Work task:
Your response should consist of every record, exactly as given.

Information given:
= Beginning of Section =
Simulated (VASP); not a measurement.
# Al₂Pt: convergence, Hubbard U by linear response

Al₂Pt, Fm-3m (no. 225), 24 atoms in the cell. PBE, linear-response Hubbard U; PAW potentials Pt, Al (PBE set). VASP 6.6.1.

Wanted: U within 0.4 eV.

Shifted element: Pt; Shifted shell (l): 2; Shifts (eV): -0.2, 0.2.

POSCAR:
= End of Section =

Expected answer:
Simulated (VASP); not a measurement.
# Al₂Pt: convergence, Hubbard U by linear response

Al₂Pt, Fm-3m (no. 225), 24 atoms in the cell. PBE, linear-response Hubbard U; PAW potentials Pt, Al (PBE set). VASP 6.6.1.

Wanted: U within 0.4 eV.

Shifted element: Pt; Shifted shell (l): 2; Shifts (eV): -0.2, 0.2.

POSCAR:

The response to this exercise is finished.